Task item
Give back the data in full, with every line exact.

○ ○ ○ ○ ○

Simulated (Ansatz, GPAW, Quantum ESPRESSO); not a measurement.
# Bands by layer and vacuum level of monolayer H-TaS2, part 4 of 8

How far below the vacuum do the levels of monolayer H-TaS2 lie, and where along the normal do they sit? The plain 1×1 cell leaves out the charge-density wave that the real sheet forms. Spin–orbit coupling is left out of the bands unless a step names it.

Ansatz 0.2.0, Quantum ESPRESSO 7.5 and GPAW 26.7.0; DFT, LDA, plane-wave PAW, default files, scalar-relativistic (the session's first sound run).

○ ○ ○ ○ ○

Exercise solution
Simulated (Ansatz, GPAW, Quantum ESPRESSO); not a measurement.
# Bands by layer and vacuum level of monolayer H-TaS2, part 4 of 8

How far below the vacuum do the levels of monolayer H-TaS2 lie, and where along the normal do they sit? The plain 1×1 cell leaves out the charge-density wave that the real sheet forms. Spin–orbit coupling is left out of the bands unless a step names it.

Ansatz 0.2.0, Quantum ESPRESSO 7.5 and GPAW 26.7.0; DFT, LDA, plane-wave PAW, default files, scalar-relativistic (the session's first sound run).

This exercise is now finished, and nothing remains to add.